# Assignment
Copy every record exactly.

# Supplied material
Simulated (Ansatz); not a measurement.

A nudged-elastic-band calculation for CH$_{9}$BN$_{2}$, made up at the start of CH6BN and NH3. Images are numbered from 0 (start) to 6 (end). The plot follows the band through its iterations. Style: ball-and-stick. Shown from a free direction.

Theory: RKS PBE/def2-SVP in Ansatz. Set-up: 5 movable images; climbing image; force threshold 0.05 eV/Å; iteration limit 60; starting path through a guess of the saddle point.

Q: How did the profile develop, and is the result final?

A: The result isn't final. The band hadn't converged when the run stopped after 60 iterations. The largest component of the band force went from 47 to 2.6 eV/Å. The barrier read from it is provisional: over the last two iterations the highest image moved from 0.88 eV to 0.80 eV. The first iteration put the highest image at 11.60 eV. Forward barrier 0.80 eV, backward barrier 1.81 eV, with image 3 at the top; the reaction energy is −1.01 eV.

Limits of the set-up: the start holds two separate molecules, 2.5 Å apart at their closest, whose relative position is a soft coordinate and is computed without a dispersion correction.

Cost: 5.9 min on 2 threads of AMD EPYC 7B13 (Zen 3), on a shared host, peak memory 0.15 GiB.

# Answer section
Simulated (Ansatz); not a measurement.

A nudged-elastic-band calculation for CH$_{9}$BN$_{2}$, made up at the start of CH6BN and NH3. Images are numbered from 0 (start) to 6 (end). The plot follows the band through its iterations. Style: ball-and-stick. Shown from a free direction.

Theory: RKS PBE/def2-SVP in Ansatz. Set-up: 5 movable images; climbing image; force threshold 0.05 eV/Å; iteration limit 60; starting path through a guess of the saddle point.

Q: How did the profile develop, and is the result final?

A: The result isn't final. The band hadn't converged when the run stopped after 60 iterations. The largest component of the band force went from 47 to 2.6 eV/Å. The barrier read from it is provisional: over the last two iterations the highest image moved from 0.88 eV to 0.80 eV. The first iteration put the highest image at 11.60 eV. Forward barrier 0.80 eV, backward barrier 1.81 eV, with image 3 at the top; the reaction energy is −1.01 eV.

Limits of the set-up: the start holds two separate molecules, 2.5 Å apart at their closest, whose relative position is a soft coordinate and is computed without a dispersion correction.

Cost: 5.9 min on 2 threads of AMD EPYC 7B13 (Zen 3), on a shared host, peak memory 0.15 GiB.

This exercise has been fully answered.